··· Record extracts

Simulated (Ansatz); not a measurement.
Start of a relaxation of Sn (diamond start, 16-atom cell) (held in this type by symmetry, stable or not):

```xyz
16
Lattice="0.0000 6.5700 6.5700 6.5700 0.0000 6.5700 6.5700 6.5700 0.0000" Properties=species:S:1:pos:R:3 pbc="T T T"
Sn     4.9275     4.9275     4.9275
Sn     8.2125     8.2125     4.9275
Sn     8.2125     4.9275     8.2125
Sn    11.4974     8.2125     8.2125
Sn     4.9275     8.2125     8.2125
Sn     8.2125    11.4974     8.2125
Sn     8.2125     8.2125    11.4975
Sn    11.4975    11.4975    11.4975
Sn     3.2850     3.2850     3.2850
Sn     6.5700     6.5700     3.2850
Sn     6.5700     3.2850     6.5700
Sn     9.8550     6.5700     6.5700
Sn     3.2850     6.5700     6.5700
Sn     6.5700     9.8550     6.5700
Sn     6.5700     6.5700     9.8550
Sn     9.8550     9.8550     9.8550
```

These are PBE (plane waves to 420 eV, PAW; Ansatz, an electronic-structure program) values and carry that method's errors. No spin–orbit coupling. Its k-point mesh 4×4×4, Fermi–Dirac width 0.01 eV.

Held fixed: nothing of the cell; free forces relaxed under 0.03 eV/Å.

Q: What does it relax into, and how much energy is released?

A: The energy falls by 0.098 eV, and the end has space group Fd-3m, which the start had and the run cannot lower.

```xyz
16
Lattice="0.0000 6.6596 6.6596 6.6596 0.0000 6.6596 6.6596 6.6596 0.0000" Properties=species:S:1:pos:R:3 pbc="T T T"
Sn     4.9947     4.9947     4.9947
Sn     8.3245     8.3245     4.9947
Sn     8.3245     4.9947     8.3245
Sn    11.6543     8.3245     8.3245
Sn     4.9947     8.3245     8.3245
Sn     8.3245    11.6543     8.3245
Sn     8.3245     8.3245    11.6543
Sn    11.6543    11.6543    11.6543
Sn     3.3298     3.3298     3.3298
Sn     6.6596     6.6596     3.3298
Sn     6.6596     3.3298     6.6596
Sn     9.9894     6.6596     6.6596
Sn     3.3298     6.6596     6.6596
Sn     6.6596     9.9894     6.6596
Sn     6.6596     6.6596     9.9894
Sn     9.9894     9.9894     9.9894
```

······

*Activity*
Starting with the first line of the entries, transcribe every line up to and including the one with "Q: What does".

*Task solution*
Simulated (Ansatz); not a measurement.
Start of a relaxation of Sn (diamond start, 16-atom cell) (held in this type by symmetry, stable or not):

```xyz
16
Lattice="0.0000 6.5700 6.5700 6.5700 0.0000 6.5700 6.5700 6.5700 0.0000" Properties=species:S:1:pos:R:3 pbc="T T T"
Sn     4.9275     4.9275     4.9275
Sn     8.2125     8.2125     4.9275
Sn     8.2125     4.9275     8.2125
Sn    11.4974     8.2125     8.2125
Sn     4.9275     8.2125     8.2125
Sn     8.2125    11.4974     8.2125
Sn     8.2125     8.2125    11.4975
Sn    11.4975    11.4975    11.4975
Sn     3.2850     3.2850     3.2850
Sn     6.5700     6.5700     3.2850
Sn     6.5700     3.2850     6.5700
Sn     9.8550     6.5700     6.5700
Sn     3.2850     6.5700     6.5700
Sn     6.5700     9.8550     6.5700
Sn     6.5700     6.5700     9.8550
Sn     9.8550     9.8550     9.8550
```

These are PBE (plane waves to 420 eV, PAW; Ansatz, an electronic-structure program) values and carry that method's errors. No spin–orbit coupling. Its k-point mesh 4×4×4, Fermi–Dirac width 0.01 eV.

Held fixed: nothing of the cell; free forces relaxed under 0.03 eV/Å.

Q: What does it relax into, and how much energy is released?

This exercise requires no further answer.